Reproduce the data that follows in its entirety, character for character.

[INFORMATION PROVIDED]
###
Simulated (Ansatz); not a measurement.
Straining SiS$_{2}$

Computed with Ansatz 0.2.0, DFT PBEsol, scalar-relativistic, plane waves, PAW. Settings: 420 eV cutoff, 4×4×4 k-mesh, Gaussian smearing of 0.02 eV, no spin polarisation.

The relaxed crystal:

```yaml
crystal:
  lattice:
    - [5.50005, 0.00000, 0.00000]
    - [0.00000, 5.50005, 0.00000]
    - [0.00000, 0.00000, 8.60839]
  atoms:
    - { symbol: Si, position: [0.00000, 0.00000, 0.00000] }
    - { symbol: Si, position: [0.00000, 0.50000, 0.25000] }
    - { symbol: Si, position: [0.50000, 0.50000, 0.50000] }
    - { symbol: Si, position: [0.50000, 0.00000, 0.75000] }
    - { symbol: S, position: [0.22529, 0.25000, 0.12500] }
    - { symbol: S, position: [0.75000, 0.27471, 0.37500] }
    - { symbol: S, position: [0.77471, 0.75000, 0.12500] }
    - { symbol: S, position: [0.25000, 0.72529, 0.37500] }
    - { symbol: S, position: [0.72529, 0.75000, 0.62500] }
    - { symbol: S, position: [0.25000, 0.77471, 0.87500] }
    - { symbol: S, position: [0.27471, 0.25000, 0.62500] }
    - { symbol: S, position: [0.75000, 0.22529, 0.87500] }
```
###

[YOUR SOLUTION]
Simulated (Ansatz); not a measurement.
Straining SiS$_{2}$

Computed with Ansatz 0.2.0, DFT PBEsol, scalar-relativistic, plane waves, PAW. Settings: 420 eV cutoff, 4×4×4 k-mesh, Gaussian smearing of 0.02 eV, no spin polarisation.

The relaxed crystal:

```yaml
crystal:
  lattice:
    - [5.50005, 0.00000, 0.00000]
    - [0.00000, 5.50005, 0.00000]
    - [0.00000, 0.00000, 8.60839]
  atoms:
    - { symbol: Si, position: [0.00000, 0.00000, 0.00000] }
    - { symbol: Si, position: [0.00000, 0.50000, 0.25000] }
    - { symbol: Si, position: [0.50000, 0.50000, 0.50000] }
    - { symbol: Si, position: [0.50000, 0.00000, 0.75000] }
    - { symbol: S, position: [0.22529, 0.25000, 0.12500] }
    - { symbol: S, position: [0.75000, 0.27471, 0.37500] }
    - { symbol: S, position: [0.77471, 0.75000, 0.12500] }
    - { symbol: S, position: [0.25000, 0.72529, 0.37500] }
    - { symbol: S, position: [0.72529, 0.75000, 0.62500] }
    - { symbol: S, position: [0.25000, 0.77471, 0.87500] }
    - { symbol: S, position: [0.27471, 0.25000, 0.62500] }
    - { symbol: S, position: [0.75000, 0.22529, 0.87500] }
```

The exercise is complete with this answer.